> **REQUIRED ACTION**: The entries below are to be repeated exactly as they stand.

'''

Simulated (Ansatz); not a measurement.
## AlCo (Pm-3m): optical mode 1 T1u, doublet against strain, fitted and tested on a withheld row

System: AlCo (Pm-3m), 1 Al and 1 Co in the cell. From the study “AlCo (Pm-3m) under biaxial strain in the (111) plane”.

'''

> **TASK RESPONSE**:
Simulated (Ansatz); not a measurement.
## AlCo (Pm-3m): optical mode 1 T1u, doublet against strain, fitted and tested on a withheld row

System: AlCo (Pm-3m), 1 Al and 1 Co in the cell. From the study “AlCo (Pm-3m) under biaxial strain in the (111) plane”.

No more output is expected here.